### Action item
Every record shown here must be duplicated without change.

▽

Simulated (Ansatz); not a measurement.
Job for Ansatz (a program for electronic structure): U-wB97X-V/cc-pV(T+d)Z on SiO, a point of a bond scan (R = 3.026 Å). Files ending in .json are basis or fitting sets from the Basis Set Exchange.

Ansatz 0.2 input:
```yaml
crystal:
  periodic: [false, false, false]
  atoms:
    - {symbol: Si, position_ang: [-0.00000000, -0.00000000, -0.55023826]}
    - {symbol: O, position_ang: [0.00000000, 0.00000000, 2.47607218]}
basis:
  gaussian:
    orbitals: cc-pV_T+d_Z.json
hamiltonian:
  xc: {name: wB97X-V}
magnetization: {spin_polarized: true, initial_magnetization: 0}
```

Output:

△

### Answer area
Simulated (Ansatz); not a measurement.
Job for Ansatz (a program for electronic structure): U-wB97X-V/cc-pV(T+d)Z on SiO, a point of a bond scan (R = 3.026 Å). Files ending in .json are basis or fitting sets from the Basis Set Exchange.

Ansatz 0.2 input:
```yaml
crystal:
  periodic: [false, false, false]
  atoms:
    - {symbol: Si, position_ang: [-0.00000000, -0.00000000, -0.55023826]}
    - {symbol: O, position_ang: [0.00000000, 0.00000000, 2.47607218]}
basis:
  gaussian:
    orbitals: cc-pV_T+d_Z.json
hamiltonian:
  xc: {name: wB97X-V}
magnetization: {spin_polarized: true, initial_magnetization: 0}
```

Output:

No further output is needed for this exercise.